*Work request*:
Please restate the lines shown below exactly, every one of them.

========

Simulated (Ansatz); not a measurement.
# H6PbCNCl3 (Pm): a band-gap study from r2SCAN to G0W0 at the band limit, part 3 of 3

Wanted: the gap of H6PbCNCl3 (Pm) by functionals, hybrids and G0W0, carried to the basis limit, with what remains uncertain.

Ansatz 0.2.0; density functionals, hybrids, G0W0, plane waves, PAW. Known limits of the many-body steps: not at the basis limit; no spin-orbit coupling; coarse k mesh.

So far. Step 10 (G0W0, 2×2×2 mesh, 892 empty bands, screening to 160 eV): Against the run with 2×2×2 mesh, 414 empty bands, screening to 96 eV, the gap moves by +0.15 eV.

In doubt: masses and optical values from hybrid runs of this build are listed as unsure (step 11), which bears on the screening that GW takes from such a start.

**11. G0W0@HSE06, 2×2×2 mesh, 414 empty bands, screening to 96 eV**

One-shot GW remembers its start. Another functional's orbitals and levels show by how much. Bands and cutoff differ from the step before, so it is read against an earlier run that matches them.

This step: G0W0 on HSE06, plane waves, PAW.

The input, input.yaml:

========

*Answer area*:
Simulated (Ansatz); not a measurement.
# H6PbCNCl3 (Pm): a band-gap study from r2SCAN to G0W0 at the band limit, part 3 of 3

Wanted: the gap of H6PbCNCl3 (Pm) by functionals, hybrids and G0W0, carried to the basis limit, with what remains uncertain.

Ansatz 0.2.0; density functionals, hybrids, G0W0, plane waves, PAW. Known limits of the many-body steps: not at the basis limit; no spin-orbit coupling; coarse k mesh.

So far. Step 10 (G0W0, 2×2×2 mesh, 892 empty bands, screening to 160 eV): Against the run with 2×2×2 mesh, 414 empty bands, screening to 96 eV, the gap moves by +0.15 eV.

In doubt: masses and optical values from hybrid runs of this build are listed as unsure (step 11), which bears on the screening that GW takes from such a start.

**11. G0W0@HSE06, 2×2×2 mesh, 414 empty bands, screening to 96 eV**

One-shot GW remembers its start. Another functional's orbitals and levels show by how much. Bands and cutoff differ from the step before, so it is read against an earlier run that matches them.

This step: G0W0 on HSE06, plane waves, PAW.

The input, input.yaml:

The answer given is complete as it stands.